━━━ GIVEN INFORMATION ━━━

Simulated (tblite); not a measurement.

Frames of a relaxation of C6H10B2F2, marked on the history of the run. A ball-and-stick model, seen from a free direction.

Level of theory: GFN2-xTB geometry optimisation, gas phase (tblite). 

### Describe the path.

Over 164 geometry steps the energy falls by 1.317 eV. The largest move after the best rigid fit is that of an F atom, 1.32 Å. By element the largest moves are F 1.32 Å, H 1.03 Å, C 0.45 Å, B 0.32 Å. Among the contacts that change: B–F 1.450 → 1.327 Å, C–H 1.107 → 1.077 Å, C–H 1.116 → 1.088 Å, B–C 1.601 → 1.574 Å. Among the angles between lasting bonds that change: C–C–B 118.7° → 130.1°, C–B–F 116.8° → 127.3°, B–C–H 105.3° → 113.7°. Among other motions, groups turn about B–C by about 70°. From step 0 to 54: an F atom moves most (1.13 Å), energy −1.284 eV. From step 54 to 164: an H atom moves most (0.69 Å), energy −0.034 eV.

━━━

**WORK ITEM:** The lines running from the start of the data through the one that contains "### Describe the path." should be reproduced exactly, and only those.

**RESPONSE BOX:**
Simulated (tblite); not a measurement.

Frames of a relaxation of C6H10B2F2, marked on the history of the run. A ball-and-stick model, seen from a free direction.

Level of theory: GFN2-xTB geometry optimisation, gas phase (tblite). 

### Describe the path.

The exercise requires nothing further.